Listed records ::

-------

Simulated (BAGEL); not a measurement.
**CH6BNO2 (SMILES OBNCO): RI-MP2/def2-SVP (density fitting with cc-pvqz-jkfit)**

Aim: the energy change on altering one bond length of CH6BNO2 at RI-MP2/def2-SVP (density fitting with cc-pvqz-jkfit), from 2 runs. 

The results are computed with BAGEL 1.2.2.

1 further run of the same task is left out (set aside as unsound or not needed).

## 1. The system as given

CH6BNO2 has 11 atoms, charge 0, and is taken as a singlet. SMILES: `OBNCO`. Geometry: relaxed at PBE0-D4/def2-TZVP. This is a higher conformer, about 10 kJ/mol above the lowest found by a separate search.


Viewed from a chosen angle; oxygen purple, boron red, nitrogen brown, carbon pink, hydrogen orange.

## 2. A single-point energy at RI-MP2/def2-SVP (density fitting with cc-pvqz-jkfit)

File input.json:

-------

Task item ::
Please restate the data word for word, every record included.

Task answer ::
Simulated (BAGEL); not a measurement.
**CH6BNO2 (SMILES OBNCO): RI-MP2/def2-SVP (density fitting with cc-pvqz-jkfit)**

Aim: the energy change on altering one bond length of CH6BNO2 at RI-MP2/def2-SVP (density fitting with cc-pvqz-jkfit), from 2 runs. 

The results are computed with BAGEL 1.2.2.

1 further run of the same task is left out (set aside as unsound or not needed).

## 1. The system as given

CH6BNO2 has 11 atoms, charge 0, and is taken as a singlet. SMILES: `OBNCO`. Geometry: relaxed at PBE0-D4/def2-TZVP. This is a higher conformer, about 10 kJ/mol above the lowest found by a separate search.


Viewed from a chosen angle; oxygen purple, boron red, nitrogen brown, carbon pink, hydrogen orange.

## 2. A single-point energy at RI-MP2/def2-SVP (density fitting with cc-pvqz-jkfit)

File input.json:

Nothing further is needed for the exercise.